'''

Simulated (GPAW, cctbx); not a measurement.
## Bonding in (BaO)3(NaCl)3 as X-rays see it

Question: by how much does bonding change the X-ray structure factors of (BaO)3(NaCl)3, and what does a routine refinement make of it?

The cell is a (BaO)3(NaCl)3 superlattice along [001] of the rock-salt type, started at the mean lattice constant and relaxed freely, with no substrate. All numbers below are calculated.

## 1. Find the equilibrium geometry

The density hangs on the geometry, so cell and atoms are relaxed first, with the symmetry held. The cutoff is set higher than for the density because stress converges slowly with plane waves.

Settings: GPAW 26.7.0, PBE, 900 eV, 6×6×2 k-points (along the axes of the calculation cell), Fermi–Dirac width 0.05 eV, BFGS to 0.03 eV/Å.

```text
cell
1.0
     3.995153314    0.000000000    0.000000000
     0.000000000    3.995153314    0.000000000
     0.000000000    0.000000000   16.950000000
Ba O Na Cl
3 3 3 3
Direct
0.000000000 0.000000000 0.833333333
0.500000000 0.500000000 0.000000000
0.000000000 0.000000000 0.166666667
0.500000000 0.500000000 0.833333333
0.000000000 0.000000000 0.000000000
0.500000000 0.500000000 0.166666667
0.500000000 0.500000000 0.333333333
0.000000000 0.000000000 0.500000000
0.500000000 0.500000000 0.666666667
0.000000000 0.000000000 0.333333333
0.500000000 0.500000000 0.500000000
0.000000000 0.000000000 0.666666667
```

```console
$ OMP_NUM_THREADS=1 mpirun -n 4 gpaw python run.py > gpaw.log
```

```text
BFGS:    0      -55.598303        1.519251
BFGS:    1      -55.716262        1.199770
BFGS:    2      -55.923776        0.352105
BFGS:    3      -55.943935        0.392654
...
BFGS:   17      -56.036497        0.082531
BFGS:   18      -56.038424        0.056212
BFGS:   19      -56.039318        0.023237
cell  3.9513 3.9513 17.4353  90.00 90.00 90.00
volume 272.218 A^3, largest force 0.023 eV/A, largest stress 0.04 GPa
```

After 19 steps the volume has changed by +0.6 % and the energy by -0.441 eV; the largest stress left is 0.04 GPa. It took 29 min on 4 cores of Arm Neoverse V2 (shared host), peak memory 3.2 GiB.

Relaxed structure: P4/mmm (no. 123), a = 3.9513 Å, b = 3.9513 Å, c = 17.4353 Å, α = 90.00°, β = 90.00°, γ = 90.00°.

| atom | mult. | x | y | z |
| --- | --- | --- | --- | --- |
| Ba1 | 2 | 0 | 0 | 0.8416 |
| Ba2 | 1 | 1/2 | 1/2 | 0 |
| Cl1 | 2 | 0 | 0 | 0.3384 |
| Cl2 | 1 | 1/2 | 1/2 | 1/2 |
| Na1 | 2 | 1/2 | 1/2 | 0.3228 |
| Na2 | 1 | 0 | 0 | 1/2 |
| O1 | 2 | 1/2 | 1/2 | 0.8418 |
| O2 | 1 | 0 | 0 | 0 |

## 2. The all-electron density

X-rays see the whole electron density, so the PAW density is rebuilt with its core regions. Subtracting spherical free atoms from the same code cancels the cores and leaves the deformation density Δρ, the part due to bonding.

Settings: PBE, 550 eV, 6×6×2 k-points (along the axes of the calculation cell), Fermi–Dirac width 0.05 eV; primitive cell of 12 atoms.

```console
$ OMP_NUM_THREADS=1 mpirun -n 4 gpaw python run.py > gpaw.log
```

'''

**Task item**
Please give back the records exactly as written, beginning at the first line and including the line that holds "The density hangs" as the last.

**Expected answer**
Simulated (GPAW, cctbx); not a measurement.
## Bonding in (BaO)3(NaCl)3 as X-rays see it

Question: by how much does bonding change the X-ray structure factors of (BaO)3(NaCl)3, and what does a routine refinement make of it?

The cell is a (BaO)3(NaCl)3 superlattice along [001] of the rock-salt type, started at the mean lattice constant and relaxed freely, with no substrate. All numbers below are calculated.

## 1. Find the equilibrium geometry

The density hangs on the geometry, so cell and atoms are relaxed first, with the symmetry held. The cutoff is set higher than for the density because stress converges slowly with plane waves.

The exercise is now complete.